:::::

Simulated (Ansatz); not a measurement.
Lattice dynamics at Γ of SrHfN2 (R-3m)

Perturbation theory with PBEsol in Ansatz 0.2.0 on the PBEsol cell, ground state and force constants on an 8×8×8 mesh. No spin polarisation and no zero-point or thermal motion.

:::::

> _Work instruction_: So that nothing differs from the original, transcribe all of the records above.

> _Expected answer_:
Simulated (Ansatz); not a measurement.
Lattice dynamics at Γ of SrHfN2 (R-3m)

Perturbation theory with PBEsol in Ansatz 0.2.0 on the PBEsol cell, ground state and force constants on an 8×8×8 mesh. No spin polarisation and no zero-point or thermal motion.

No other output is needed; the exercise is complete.